▼

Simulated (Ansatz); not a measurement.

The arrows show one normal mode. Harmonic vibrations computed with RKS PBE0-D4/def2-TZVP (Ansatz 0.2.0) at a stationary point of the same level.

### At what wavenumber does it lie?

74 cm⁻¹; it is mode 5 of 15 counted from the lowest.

▲

▸ Requirement:
Would you please copy, word for word, everything above from the line containing "The arrows show" down to the line containing "### At what wavenumber does it lie?", those two lines included?

▸ Answer area:
The arrows show one normal mode. Harmonic vibrations computed with RKS PBE0-D4/def2-TZVP (Ansatz 0.2.0) at a stationary point of the same level.

### At what wavenumber does it lie?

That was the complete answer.